========================================================================

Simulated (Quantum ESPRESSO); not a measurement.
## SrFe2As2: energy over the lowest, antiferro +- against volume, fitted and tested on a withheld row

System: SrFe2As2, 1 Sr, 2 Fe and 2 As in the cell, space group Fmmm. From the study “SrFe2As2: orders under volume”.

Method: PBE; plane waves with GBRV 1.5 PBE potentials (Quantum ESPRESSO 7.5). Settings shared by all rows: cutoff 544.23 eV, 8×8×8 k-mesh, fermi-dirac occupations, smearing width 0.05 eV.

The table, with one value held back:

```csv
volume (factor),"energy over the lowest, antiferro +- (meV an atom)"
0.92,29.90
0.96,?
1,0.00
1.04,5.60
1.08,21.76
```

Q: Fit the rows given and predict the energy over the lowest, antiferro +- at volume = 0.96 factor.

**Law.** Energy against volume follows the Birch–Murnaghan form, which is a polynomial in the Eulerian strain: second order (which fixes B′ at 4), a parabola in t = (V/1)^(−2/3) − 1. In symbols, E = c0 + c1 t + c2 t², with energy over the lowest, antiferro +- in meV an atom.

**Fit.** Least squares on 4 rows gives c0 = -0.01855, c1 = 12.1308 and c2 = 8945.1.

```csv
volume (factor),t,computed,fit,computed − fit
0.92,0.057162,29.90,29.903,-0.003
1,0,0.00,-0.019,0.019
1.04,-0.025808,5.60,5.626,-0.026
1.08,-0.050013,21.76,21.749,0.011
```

========================================================================

Please write out the material word for word from its first line through the line holding "meV an atom.", including both, and no line past it.

• **EXERCISE SOLUTION**
Simulated (Quantum ESPRESSO); not a measurement.
## SrFe2As2: energy over the lowest, antiferro +- against volume, fitted and tested on a withheld row

System: SrFe2As2, 1 Sr, 2 Fe and 2 As in the cell, space group Fmmm. From the study “SrFe2As2: orders under volume”.

Method: PBE; plane waves with GBRV 1.5 PBE potentials (Quantum ESPRESSO 7.5). Settings shared by all rows: cutoff 544.23 eV, 8×8×8 k-mesh, fermi-dirac occupations, smearing width 0.05 eV.

The table, with one value held back:

```csv
volume (factor),"energy over the lowest, antiferro +- (meV an atom)"
0.92,29.90
0.96,?
1,0.00
1.04,5.60
1.08,21.76
```

Q: Fit the rows given and predict the energy over the lowest, antiferro +- at volume = 0.96 factor.

**Law.** Energy against volume follows the Birch–Murnaghan form, which is a polynomial in the Eulerian strain: second order (which fixes B′ at 4), a parabola in t = (V/1)^(−2/3) − 1. In symbols, E = c0 + c1 t + c2 t², with energy over the lowest, antiferro +- in meV an atom.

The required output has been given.